**ASSIGNMENT**
When you write out the entries, keep every line exactly as it appears.

**GIVEN INFORMATION**
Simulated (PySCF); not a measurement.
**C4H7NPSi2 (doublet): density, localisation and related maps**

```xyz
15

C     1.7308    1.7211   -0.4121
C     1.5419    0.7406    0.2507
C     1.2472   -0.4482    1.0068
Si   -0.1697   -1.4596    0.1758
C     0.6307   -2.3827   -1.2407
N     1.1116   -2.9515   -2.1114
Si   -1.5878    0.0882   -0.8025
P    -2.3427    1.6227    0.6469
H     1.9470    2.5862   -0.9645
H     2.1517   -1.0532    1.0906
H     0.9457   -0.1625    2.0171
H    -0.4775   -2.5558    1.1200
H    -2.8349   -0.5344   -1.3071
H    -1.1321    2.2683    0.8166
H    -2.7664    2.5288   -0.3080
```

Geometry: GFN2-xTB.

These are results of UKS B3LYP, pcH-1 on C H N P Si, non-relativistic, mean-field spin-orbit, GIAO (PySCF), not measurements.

**YOUR RESPONSE**
Simulated (PySCF); not a measurement.
**C4H7NPSi2 (doublet): density, localisation and related maps**

```xyz
15

C     1.7308    1.7211   -0.4121
C     1.5419    0.7406    0.2507
C     1.2472   -0.4482    1.0068
Si   -0.1697   -1.4596    0.1758
C     0.6307   -2.3827   -1.2407
N     1.1116   -2.9515   -2.1114
Si   -1.5878    0.0882   -0.8025
P    -2.3427    1.6227    0.6469
H     1.9470    2.5862   -0.9645
H     2.1517   -1.0532    1.0906
H     0.9457   -0.1625    2.0171
H    -0.4775   -2.5558    1.1200
H    -2.8349   -0.5344   -1.3071
H    -1.1321    2.2683    0.8166
H    -2.7664    2.5288   -0.3080
```

Geometry: GFN2-xTB.

These are results of UKS B3LYP, pcH-1 on C H N P Si, non-relativistic, mean-field spin-orbit, GIAO (PySCF), not measurements.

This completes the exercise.